▶ [Assigned task] In the listing below, print exactly the lines between the line holding "A convergence study" and the line holding "Method: PBE GGA, VASP's", inclusive, and no more.

*** Material provided

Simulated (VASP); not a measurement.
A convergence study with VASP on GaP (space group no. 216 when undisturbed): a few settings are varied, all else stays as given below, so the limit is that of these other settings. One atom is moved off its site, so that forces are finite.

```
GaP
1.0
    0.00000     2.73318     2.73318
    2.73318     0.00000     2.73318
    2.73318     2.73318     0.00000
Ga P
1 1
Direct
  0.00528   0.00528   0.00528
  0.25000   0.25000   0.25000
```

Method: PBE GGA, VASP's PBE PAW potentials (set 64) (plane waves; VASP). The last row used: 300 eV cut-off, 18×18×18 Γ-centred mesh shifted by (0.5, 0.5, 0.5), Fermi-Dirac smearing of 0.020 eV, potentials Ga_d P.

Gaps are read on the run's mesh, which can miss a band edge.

******

▶ [Task output]
A convergence study with VASP on GaP (space group no. 216 when undisturbed): a few settings are varied, all else stays as given below, so the limit is that of these other settings. One atom is moved off its site, so that forces are finite.

```
GaP
1.0
    0.00000     2.73318     2.73318
    2.73318     0.00000     2.73318
    2.73318     2.73318     0.00000
Ga P
1 1
Direct
  0.00528   0.00528   0.00528
  0.25000   0.25000   0.25000
```

Method: PBE GGA, VASP's PBE PAW potentials (set 64) (plane waves; VASP). The last row used: 300 eV cut-off, 18×18×18 Γ-centred mesh shifted by (0.5, 0.5, 0.5), Fermi-Dirac smearing of 0.020 eV, potentials Ga_d P.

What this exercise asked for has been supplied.